[Start of section]

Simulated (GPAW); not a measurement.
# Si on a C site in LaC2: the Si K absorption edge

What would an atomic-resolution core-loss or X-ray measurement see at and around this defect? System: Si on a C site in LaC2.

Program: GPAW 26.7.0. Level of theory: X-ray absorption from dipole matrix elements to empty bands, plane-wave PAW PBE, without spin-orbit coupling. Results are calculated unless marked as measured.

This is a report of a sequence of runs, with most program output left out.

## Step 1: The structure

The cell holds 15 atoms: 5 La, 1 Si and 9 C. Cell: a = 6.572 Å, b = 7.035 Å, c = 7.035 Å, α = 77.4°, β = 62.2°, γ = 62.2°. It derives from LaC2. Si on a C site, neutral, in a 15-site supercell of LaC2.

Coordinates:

[End of section]

* [WORK ITEM]:
Set down every entry again, word for word.

* [EXERCISE ANSWER]:
Simulated (GPAW); not a measurement.
# Si on a C site in LaC2: the Si K absorption edge

What would an atomic-resolution core-loss or X-ray measurement see at and around this defect? System: Si on a C site in LaC2.

Program: GPAW 26.7.0. Level of theory: X-ray absorption from dipole matrix elements to empty bands, plane-wave PAW PBE, without spin-orbit coupling. Results are calculated unless marked as measured.

This is a report of a sequence of runs, with most program output left out.

## Step 1: The structure

The cell holds 15 atoms: 5 La, 1 Si and 9 C. Cell: a = 6.572 Å, b = 7.035 Å, c = 7.035 Å, α = 77.4°, β = 62.2°, γ = 62.2°. It derives from LaC2. Si on a C site, neutral, in a 15-site supercell of LaC2.

Coordinates:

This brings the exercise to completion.